▶ _Required action_:
Transcribe exactly each line of the entries, from the opening line to the line with "### Step 1. Starting point", with both of those lines included.

▶ _Recorded data_:
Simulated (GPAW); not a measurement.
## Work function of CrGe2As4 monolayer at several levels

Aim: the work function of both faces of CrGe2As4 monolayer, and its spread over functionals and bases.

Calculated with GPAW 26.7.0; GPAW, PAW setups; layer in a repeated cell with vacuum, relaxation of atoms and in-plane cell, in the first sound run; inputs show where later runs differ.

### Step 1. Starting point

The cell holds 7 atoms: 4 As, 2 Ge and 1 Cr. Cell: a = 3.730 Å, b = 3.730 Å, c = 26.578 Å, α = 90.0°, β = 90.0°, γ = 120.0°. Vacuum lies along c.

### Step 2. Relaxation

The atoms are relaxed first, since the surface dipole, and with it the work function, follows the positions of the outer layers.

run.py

▶ _Response box_:
Simulated (GPAW); not a measurement.
## Work function of CrGe2As4 monolayer at several levels

Aim: the work function of both faces of CrGe2As4 monolayer, and its spread over functionals and bases.

Calculated with GPAW 26.7.0; GPAW, PAW setups; layer in a repeated cell with vacuum, relaxation of atoms and in-plane cell, in the first sound run; inputs show where later runs differ.

### Step 1. Starting point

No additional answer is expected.